▶ [ASSIGNMENT]: Please set the lines down again exactly, from the top of the entries through the line that contains "## (1) Starting geometry".

** DATA EXCERPTS follows **

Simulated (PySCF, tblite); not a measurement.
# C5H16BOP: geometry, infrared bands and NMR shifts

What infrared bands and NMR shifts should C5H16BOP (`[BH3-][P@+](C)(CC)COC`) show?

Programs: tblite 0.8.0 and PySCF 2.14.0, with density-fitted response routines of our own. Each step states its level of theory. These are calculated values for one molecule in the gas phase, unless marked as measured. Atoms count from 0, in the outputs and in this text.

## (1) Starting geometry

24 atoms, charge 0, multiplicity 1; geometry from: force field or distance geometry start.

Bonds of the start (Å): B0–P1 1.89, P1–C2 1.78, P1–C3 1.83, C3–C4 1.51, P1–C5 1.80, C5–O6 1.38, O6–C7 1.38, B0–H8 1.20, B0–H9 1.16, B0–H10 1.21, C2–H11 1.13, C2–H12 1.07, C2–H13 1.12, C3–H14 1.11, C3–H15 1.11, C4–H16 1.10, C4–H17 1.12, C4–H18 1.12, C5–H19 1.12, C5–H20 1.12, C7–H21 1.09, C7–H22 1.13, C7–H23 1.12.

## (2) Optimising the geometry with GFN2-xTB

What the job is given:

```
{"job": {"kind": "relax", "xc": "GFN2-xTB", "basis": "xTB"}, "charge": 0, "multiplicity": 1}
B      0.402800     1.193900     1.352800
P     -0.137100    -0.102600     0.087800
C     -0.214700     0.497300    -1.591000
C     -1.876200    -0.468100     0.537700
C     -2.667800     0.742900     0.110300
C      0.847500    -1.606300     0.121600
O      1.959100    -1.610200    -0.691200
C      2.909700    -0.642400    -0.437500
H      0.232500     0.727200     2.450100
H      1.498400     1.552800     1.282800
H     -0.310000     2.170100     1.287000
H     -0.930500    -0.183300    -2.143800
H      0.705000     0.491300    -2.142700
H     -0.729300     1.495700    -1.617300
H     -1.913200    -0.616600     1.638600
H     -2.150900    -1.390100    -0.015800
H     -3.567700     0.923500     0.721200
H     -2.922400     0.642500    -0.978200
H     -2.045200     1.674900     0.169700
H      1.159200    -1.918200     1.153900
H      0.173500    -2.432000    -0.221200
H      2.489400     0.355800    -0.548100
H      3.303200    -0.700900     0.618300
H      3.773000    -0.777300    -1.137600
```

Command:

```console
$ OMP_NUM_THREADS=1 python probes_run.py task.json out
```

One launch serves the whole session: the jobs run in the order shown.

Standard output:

** End of DATA EXCERPTS **

▶ [WRITTEN REPLY]:
Simulated (PySCF, tblite); not a measurement.
# C5H16BOP: geometry, infrared bands and NMR shifts

What infrared bands and NMR shifts should C5H16BOP (`[BH3-][P@+](C)(CC)COC`) show?

Programs: tblite 0.8.0 and PySCF 2.14.0, with density-fitted response routines of our own. Each step states its level of theory. These are calculated values for one molecule in the gas phase, unless marked as measured. Atoms count from 0, in the outputs and in this text.

## (1) Starting geometry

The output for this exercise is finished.